-*-
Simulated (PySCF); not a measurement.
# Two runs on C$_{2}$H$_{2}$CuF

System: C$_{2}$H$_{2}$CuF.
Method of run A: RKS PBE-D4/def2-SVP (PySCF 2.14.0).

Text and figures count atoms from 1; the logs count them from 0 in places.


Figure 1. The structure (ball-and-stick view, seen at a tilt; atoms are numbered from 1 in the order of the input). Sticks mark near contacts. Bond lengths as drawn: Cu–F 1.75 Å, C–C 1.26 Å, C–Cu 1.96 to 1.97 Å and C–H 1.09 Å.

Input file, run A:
-*-

▶ [Task item] Provide an exact transcription of every entry above.

▶ [Exercise output]
Simulated (PySCF); not a measurement.
# Two runs on C$_{2}$H$_{2}$CuF

System: C$_{2}$H$_{2}$CuF.
Method of run A: RKS PBE-D4/def2-SVP (PySCF 2.14.0).

Text and figures count atoms from 1; the logs count them from 0 in places.


Figure 1. The structure (ball-and-stick view, seen at a tilt; atoms are numbered from 1 in the order of the input). Sticks mark near contacts. Bond lengths as drawn: Cu–F 1.75 Å, C–C 1.26 Å, C–Cu 1.96 to 1.97 Å and C–H 1.09 Å.

Input file, run A:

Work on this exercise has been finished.